__Work task__.
Could you repeat all of the entries below, character for character?

BEGIN

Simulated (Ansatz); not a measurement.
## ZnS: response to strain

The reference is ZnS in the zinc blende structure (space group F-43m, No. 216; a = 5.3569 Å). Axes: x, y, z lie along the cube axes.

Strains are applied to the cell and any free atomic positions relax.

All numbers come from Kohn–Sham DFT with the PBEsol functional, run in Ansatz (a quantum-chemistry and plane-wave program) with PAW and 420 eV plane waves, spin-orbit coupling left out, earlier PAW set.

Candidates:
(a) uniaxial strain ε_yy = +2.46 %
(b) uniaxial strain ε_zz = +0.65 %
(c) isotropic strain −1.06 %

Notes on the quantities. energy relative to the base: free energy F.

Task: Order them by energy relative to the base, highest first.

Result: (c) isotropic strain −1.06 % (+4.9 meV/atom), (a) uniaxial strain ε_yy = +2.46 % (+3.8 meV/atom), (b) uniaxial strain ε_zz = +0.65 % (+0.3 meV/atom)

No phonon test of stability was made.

END

__Response area__.
Simulated (Ansatz); not a measurement.
## ZnS: response to strain

The reference is ZnS in the zinc blende structure (space group F-43m, No. 216; a = 5.3569 Å). Axes: x, y, z lie along the cube axes.

Strains are applied to the cell and any free atomic positions relax.

All numbers come from Kohn–Sham DFT with the PBEsol functional, run in Ansatz (a quantum-chemistry and plane-wave program) with PAW and 420 eV plane waves, spin-orbit coupling left out, earlier PAW set.

Candidates:
(a) uniaxial strain ε_yy = +2.46 %
(b) uniaxial strain ε_zz = +0.65 %
(c) isotropic strain −1.06 %

Notes on the quantities. energy relative to the base: free energy F.

Task: Order them by energy relative to the base, highest first.

Result: (c) isotropic strain −1.06 % (+4.9 meV/atom), (a) uniaxial strain ε_yy = +2.46 % (+3.8 meV/atom), (b) uniaxial strain ε_zz = +0.65 % (+0.3 meV/atom)

No phonon test of stability was made.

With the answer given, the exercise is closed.